■ Available data:
■ ■ ■ ■

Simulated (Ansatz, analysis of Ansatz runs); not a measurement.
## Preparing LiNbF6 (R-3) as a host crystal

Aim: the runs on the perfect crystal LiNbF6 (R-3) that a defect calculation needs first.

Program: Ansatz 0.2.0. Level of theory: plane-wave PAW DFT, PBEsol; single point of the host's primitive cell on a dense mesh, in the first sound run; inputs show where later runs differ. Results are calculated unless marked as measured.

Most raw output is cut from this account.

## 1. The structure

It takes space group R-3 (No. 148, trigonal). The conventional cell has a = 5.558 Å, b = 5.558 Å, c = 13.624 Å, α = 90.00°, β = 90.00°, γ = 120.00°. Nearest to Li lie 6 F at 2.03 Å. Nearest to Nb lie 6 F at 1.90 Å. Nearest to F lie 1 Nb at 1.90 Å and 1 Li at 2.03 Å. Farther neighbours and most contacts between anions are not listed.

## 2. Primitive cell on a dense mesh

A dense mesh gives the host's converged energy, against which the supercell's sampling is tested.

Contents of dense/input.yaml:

■ ■ ■ ■

■ Work order:
With the line that has "Program: Ansatz 0.2.0." as the first and the line that has "## 1. The structure" as the last, repeat exactly that run of lines above and no more.

■ Task output:
Program: Ansatz 0.2.0. Level of theory: plane-wave PAW DFT, PBEsol; single point of the host's primitive cell on a dense mesh, in the first sound run; inputs show where later runs differ. Results are calculated unless marked as measured.

Most raw output is cut from this account.

## 1. The structure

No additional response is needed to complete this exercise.